START Information shown
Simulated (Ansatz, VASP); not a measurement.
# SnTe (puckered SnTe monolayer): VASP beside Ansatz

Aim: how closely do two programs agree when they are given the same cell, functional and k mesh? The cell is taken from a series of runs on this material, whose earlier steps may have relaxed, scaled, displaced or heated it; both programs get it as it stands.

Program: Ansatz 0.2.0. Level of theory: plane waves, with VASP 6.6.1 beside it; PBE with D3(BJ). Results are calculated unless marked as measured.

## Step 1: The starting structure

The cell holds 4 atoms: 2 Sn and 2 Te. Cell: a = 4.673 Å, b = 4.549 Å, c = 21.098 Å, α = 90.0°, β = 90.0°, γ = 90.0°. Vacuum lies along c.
END Information shown

● Requirement:
The records given above are to be repeated in full, exactly.

● Worked solution:
Simulated (Ansatz, VASP); not a measurement.
# SnTe (puckered SnTe monolayer): VASP beside Ansatz

Aim: how closely do two programs agree when they are given the same cell, functional and k mesh? The cell is taken from a series of runs on this material, whose earlier steps may have relaxed, scaled, displaced or heated it; both programs get it as it stands.

Program: Ansatz 0.2.0. Level of theory: plane waves, with VASP 6.6.1 beside it; PBE with D3(BJ). Results are calculated unless marked as measured.

## Step 1: The starting structure

The cell holds 4 atoms: 2 Sn and 2 Te. Cell: a = 4.673 Å, b = 4.549 Å, c = 21.098 Å, α = 90.0°, β = 90.0°, γ = 90.0°. Vacuum lies along c.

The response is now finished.